**Information given**
——————————

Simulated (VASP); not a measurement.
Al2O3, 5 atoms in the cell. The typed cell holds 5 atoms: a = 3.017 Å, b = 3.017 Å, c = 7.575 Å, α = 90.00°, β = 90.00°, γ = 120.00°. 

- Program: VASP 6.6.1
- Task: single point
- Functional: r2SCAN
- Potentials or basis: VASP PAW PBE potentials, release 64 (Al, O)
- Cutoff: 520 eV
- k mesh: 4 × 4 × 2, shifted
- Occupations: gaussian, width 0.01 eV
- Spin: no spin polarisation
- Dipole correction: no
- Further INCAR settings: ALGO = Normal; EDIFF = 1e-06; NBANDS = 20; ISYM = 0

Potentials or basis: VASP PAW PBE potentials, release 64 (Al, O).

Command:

——————————

**Work instruction**
Print the data word for word.

**Answer area**
Simulated (VASP); not a measurement.
Al2O3, 5 atoms in the cell. The typed cell holds 5 atoms: a = 3.017 Å, b = 3.017 Å, c = 7.575 Å, α = 90.00°, β = 90.00°, γ = 120.00°. 

- Program: VASP 6.6.1
- Task: single point
- Functional: r2SCAN
- Potentials or basis: VASP PAW PBE potentials, release 64 (Al, O)
- Cutoff: 520 eV
- k mesh: 4 × 4 × 2, shifted
- Occupations: gaussian, width 0.01 eV
- Spin: no spin polarisation
- Dipole correction: no
- Further INCAR settings: ALGO = Normal; EDIFF = 1e-06; NBANDS = 20; ISYM = 0

Potentials or basis: VASP PAW PBE potentials, release 64 (Al, O).

Command:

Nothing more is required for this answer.